-*-

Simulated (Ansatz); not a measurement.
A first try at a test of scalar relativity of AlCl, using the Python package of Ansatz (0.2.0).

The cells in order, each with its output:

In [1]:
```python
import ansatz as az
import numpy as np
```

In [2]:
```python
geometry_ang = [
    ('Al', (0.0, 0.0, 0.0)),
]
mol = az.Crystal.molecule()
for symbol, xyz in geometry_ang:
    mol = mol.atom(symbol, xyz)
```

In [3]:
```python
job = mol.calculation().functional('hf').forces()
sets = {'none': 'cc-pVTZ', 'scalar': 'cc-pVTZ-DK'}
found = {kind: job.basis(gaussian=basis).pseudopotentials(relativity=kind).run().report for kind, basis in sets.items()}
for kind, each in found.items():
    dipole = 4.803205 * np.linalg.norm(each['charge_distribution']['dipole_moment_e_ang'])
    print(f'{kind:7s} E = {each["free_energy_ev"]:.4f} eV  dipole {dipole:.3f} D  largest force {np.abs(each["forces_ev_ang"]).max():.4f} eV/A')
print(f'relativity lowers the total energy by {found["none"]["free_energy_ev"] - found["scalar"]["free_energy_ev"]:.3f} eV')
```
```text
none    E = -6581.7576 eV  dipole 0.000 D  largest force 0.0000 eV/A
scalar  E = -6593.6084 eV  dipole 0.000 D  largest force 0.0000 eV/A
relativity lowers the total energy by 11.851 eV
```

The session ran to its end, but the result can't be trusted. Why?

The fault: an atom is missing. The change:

-*-

**Exercise**
Output the data once more, exactly as given.

**Answer section**
Simulated (Ansatz); not a measurement.
A first try at a test of scalar relativity of AlCl, using the Python package of Ansatz (0.2.0).

The cells in order, each with its output:

In [1]:
```python
import ansatz as az
import numpy as np
```

In [2]:
```python
geometry_ang = [
    ('Al', (0.0, 0.0, 0.0)),
]
mol = az.Crystal.molecule()
for symbol, xyz in geometry_ang:
    mol = mol.atom(symbol, xyz)
```

In [3]:
```python
job = mol.calculation().functional('hf').forces()
sets = {'none': 'cc-pVTZ', 'scalar': 'cc-pVTZ-DK'}
found = {kind: job.basis(gaussian=basis).pseudopotentials(relativity=kind).run().report for kind, basis in sets.items()}
for kind, each in found.items():
    dipole = 4.803205 * np.linalg.norm(each['charge_distribution']['dipole_moment_e_ang'])
    print(f'{kind:7s} E = {each["free_energy_ev"]:.4f} eV  dipole {dipole:.3f} D  largest force {np.abs(each["forces_ev_ang"]).max():.4f} eV/A')
print(f'relativity lowers the total energy by {found["none"]["free_energy_ev"] - found["scalar"]["free_energy_ev"]:.3f} eV')
```
```text
none    E = -6581.7576 eV  dipole 0.000 D  largest force 0.0000 eV/A
scalar  E = -6593.6084 eV  dipole 0.000 D  largest force 0.0000 eV/A
relativity lowers the total energy by 11.851 eV
```

The session ran to its end, but the result can't be trusted. Why?

The fault: an atom is missing. The change:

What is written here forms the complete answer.